[ASSIGNMENT] Set down each line from the start of the material exactly, please, up to and including the one that contains "Answer: The section".

========================

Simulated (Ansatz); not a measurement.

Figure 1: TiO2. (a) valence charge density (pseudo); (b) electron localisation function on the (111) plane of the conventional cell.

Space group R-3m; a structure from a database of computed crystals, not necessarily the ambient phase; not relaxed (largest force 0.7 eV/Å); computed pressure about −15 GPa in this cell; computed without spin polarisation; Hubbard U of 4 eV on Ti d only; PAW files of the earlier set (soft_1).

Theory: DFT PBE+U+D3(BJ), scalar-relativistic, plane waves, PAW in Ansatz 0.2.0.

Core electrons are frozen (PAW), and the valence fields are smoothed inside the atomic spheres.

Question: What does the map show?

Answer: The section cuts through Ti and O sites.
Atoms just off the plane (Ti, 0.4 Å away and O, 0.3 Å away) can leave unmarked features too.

========================

[RESPONSE BOX]
Simulated (Ansatz); not a measurement.

Figure 1: TiO2. (a) valence charge density (pseudo); (b) electron localisation function on the (111) plane of the conventional cell.

Space group R-3m; a structure from a database of computed crystals, not necessarily the ambient phase; not relaxed (largest force 0.7 eV/Å); computed pressure about −15 GPa in this cell; computed without spin polarisation; Hubbard U of 4 eV on Ti d only; PAW files of the earlier set (soft_1).

Theory: DFT PBE+U+D3(BJ), scalar-relativistic, plane waves, PAW in Ansatz 0.2.0.

Core electrons are frozen (PAW), and the valence fields are smoothed inside the atomic spheres.

Question: What does the map show?

Answer: The section cuts through Ti and O sites.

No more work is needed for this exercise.